**Action item**
Copy out the entries below exactly as they stand, but only from the line containing "The structure of" through the line containing "Style: ball-and-stick. Shown: the".

(Extracted material Opens)

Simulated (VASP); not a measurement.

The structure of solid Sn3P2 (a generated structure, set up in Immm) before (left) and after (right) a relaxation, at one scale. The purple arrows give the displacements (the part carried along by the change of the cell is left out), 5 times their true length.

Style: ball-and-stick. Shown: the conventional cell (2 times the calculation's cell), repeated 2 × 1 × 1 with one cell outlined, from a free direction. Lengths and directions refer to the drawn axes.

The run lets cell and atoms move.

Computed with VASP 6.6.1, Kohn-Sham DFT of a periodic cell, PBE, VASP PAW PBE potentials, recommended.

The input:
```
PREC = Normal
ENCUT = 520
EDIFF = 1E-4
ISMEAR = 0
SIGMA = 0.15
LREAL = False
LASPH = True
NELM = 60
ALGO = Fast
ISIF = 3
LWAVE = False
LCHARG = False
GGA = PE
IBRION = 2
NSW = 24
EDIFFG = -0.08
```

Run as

(Extracted material Closes)

**Task result**
The structure of solid Sn3P2 (a generated structure, set up in Immm) before (left) and after (right) a relaxation, at one scale. The purple arrows give the displacements (the part carried along by the change of the cell is left out), 5 times their true length.

Style: ball-and-stick. Shown: the conventional cell (2 times the calculation's cell), repeated 2 × 1 × 1 with one cell outlined, from a free direction. Lengths and directions refer to the drawn axes.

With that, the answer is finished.